### EXCERPTED DATA
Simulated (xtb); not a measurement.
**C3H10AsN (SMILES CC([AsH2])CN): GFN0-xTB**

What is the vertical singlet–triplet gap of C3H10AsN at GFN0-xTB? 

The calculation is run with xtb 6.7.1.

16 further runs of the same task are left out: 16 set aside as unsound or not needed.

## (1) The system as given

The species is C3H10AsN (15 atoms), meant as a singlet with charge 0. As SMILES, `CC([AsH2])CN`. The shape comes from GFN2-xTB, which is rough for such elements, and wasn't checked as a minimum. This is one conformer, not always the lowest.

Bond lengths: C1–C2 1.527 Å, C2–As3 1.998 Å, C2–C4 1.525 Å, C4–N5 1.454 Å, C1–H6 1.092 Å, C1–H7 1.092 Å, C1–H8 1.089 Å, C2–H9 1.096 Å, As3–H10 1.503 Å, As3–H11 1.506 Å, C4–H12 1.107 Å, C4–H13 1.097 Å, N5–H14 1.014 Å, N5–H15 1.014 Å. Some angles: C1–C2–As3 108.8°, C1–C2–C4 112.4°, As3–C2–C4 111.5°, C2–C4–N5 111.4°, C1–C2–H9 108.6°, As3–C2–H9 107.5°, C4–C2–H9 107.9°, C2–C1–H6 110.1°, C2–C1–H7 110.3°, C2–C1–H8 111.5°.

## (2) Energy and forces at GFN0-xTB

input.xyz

### TASK ITEM
Restate verbatim the first line above and all lines after it through the line containing "## (1) The system as given"; omit the rest.

### WRITTEN SOLUTION
Simulated (xtb); not a measurement.
**C3H10AsN (SMILES CC([AsH2])CN): GFN0-xTB**

What is the vertical singlet–triplet gap of C3H10AsN at GFN0-xTB? 

The calculation is run with xtb 6.7.1.

16 further runs of the same task are left out: 16 set aside as unsound or not needed.

## (1) The system as given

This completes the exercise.